> **DATA SHOWN**
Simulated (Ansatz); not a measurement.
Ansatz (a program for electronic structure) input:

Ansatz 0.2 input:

> **BRIEF**
What you return must match the data line for line.

> **REPLY**
Simulated (Ansatz); not a measurement.
Ansatz (a program for electronic structure) input:

Ansatz 0.2 input:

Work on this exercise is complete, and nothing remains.